● **The data**

┌──

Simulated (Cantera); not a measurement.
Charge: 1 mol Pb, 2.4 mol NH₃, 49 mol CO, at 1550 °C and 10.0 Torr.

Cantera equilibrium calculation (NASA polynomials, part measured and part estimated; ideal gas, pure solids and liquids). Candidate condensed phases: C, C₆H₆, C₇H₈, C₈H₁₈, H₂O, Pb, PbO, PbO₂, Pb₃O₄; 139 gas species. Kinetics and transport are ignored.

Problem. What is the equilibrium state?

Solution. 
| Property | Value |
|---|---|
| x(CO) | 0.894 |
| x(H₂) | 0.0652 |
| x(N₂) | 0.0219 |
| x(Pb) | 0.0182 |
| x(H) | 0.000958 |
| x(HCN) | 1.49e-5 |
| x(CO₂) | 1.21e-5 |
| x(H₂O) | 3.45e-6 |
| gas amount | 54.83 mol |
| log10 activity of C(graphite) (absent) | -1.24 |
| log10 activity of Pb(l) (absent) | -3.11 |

└──

● **Work order**
Restate the records above word for word.

● **Exercise solution**
Simulated (Cantera); not a measurement.
Charge: 1 mol Pb, 2.4 mol NH₃, 49 mol CO, at 1550 °C and 10.0 Torr.

Cantera equilibrium calculation (NASA polynomials, part measured and part estimated; ideal gas, pure solids and liquids). Candidate condensed phases: C, C₆H₆, C₇H₈, C₈H₁₈, H₂O, Pb, PbO, PbO₂, Pb₃O₄; 139 gas species. Kinetics and transport are ignored.

Problem. What is the equilibrium state?

Solution. 
| Property | Value |
|---|---|
| x(CO) | 0.894 |
| x(H₂) | 0.0652 |
| x(N₂) | 0.0219 |
| x(Pb) | 0.0182 |
| x(H) | 0.000958 |
| x(HCN) | 1.49e-5 |
| x(CO₂) | 1.21e-5 |
| x(H₂O) | 3.45e-6 |
| gas amount | 54.83 mol |
| log10 activity of C(graphite) (absent) | -1.24 |
| log10 activity of Pb(l) (absent) | -3.11 |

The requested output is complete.